-- Opening Marker --

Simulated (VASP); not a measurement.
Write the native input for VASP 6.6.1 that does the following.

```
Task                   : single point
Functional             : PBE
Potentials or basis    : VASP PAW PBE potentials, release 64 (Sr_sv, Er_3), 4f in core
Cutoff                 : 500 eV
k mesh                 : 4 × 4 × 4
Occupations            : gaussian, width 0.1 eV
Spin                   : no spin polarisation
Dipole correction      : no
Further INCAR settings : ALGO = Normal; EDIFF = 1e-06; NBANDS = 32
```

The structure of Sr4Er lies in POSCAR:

-- Closing Marker --

Action item:
Without skipping a line, retype the full listing.

Response box:
Simulated (VASP); not a measurement.
Write the native input for VASP 6.6.1 that does the following.

```
Task                   : single point
Functional             : PBE
Potentials or basis    : VASP PAW PBE potentials, release 64 (Sr_sv, Er_3), 4f in core
Cutoff                 : 500 eV
k mesh                 : 4 × 4 × 4
Occupations            : gaussian, width 0.1 eV
Spin                   : no spin polarisation
Dipole correction      : no
Further INCAR settings : ALGO = Normal; EDIFF = 1e-06; NBANDS = 32
```

The structure of Sr4Er lies in POSCAR:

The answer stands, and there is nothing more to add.